+===+

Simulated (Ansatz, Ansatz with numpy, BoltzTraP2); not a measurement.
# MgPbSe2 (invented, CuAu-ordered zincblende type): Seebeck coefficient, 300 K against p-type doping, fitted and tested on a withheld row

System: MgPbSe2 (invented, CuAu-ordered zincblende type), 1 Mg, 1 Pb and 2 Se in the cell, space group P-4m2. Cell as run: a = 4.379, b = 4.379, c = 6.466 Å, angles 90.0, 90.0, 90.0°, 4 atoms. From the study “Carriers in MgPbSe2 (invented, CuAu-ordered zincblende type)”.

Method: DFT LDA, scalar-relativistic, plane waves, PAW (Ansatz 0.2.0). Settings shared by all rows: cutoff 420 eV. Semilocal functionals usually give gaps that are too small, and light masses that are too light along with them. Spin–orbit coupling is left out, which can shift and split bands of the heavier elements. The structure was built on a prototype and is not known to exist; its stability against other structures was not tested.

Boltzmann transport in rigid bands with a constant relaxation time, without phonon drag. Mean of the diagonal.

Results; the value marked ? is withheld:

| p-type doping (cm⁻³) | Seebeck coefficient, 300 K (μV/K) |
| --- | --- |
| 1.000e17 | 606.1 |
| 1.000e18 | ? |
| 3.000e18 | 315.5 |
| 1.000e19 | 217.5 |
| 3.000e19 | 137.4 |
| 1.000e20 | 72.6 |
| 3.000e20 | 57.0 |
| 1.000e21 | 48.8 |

+===+

#### [Assignment]
Word for word, write out the data.

#### [Response area]
Simulated (Ansatz, Ansatz with numpy, BoltzTraP2); not a measurement.
# MgPbSe2 (invented, CuAu-ordered zincblende type): Seebeck coefficient, 300 K against p-type doping, fitted and tested on a withheld row

System: MgPbSe2 (invented, CuAu-ordered zincblende type), 1 Mg, 1 Pb and 2 Se in the cell, space group P-4m2. Cell as run: a = 4.379, b = 4.379, c = 6.466 Å, angles 90.0, 90.0, 90.0°, 4 atoms. From the study “Carriers in MgPbSe2 (invented, CuAu-ordered zincblende type)”.

Method: DFT LDA, scalar-relativistic, plane waves, PAW (Ansatz 0.2.0). Settings shared by all rows: cutoff 420 eV. Semilocal functionals usually give gaps that are too small, and light masses that are too light along with them. Spin–orbit coupling is left out, which can shift and split bands of the heavier elements. The structure was built on a prototype and is not known to exist; its stability against other structures was not tested.

Boltzmann transport in rigid bands with a constant relaxation time, without phonon drag. Mean of the diagonal.

Results; the value marked ? is withheld:

| p-type doping (cm⁻³) | Seebeck coefficient, 300 K (μV/K) |
| --- | --- |
| 1.000e17 | 606.1 |
| 1.000e18 | ? |
| 3.000e18 | 315.5 |
| 1.000e19 | 217.5 |
| 3.000e19 | 137.4 |
| 1.000e20 | 72.6 |
| 3.000e20 | 57.0 |
| 1.000e21 | 48.8 |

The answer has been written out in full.